### Provided information
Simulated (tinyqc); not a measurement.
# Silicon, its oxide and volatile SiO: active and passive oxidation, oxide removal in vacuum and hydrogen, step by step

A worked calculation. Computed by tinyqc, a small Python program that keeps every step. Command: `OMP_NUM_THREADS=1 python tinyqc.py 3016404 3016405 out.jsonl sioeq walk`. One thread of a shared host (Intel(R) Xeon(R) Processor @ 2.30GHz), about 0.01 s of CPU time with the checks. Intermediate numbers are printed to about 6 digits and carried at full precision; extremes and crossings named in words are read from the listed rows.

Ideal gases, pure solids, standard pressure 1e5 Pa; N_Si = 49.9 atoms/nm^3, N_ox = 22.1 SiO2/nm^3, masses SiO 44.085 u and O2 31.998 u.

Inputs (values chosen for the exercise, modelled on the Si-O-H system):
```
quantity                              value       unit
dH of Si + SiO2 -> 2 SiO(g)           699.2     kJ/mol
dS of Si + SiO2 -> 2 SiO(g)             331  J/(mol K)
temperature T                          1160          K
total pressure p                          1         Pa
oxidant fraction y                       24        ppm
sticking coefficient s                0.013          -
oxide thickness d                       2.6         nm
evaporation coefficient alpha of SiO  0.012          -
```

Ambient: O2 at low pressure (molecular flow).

### Exercise
Retype only the stretch of lines above starting at the one with "# Silicon, its" and stopping at the one with "A worked calculation.", exactly as written, with both kept.

### Task output
# Silicon, its oxide and volatile SiO: active and passive oxidation, oxide removal in vacuum and hydrogen, step by step

A worked calculation. Computed by tinyqc, a small Python program that keeps every step. Command: `OMP_NUM_THREADS=1 python tinyqc.py 3016404 3016405 out.jsonl sioeq walk`. One thread of a shared host (Intel(R) Xeon(R) Processor @ 2.30GHz), about 0.01 s of CPU time with the checks. Intermediate numbers are printed to about 6 digits and carried at full precision; extremes and crossings named in words are read from the listed rows.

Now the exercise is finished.